*** DATA ***
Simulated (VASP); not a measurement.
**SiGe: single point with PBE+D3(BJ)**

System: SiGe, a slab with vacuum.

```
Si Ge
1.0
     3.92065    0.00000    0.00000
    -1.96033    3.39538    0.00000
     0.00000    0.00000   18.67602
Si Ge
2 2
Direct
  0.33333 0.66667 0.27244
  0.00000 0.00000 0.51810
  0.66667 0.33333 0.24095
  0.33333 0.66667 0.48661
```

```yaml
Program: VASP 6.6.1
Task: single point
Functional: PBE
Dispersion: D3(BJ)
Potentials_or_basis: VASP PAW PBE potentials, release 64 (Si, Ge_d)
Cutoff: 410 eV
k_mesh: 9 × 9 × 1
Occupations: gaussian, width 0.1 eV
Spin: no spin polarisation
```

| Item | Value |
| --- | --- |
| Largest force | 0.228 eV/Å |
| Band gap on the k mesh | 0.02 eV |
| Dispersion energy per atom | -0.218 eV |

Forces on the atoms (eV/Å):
*** End of DATA ***

- **WORK ITEM**: Transcribe the data above in full, exactly.

- **WRITTEN REPLY**:
Simulated (VASP); not a measurement.
**SiGe: single point with PBE+D3(BJ)**

System: SiGe, a slab with vacuum.

```
Si Ge
1.0
     3.92065    0.00000    0.00000
    -1.96033    3.39538    0.00000
     0.00000    0.00000   18.67602
Si Ge
2 2
Direct
  0.33333 0.66667 0.27244
  0.00000 0.00000 0.51810
  0.66667 0.33333 0.24095
  0.33333 0.66667 0.48661
```

```yaml
Program: VASP 6.6.1
Task: single point
Functional: PBE
Dispersion: D3(BJ)
Potentials_or_basis: VASP PAW PBE potentials, release 64 (Si, Ge_d)
Cutoff: 410 eV
k_mesh: 9 × 9 × 1
Occupations: gaussian, width 0.1 eV
Spin: no spin polarisation
```

| Item | Value |
| --- | --- |
| Largest force | 0.228 eV/Å |
| Band gap on the k mesh | 0.02 eV |
| Dispersion energy per atom | -0.218 eV |

Forces on the atoms (eV/Å):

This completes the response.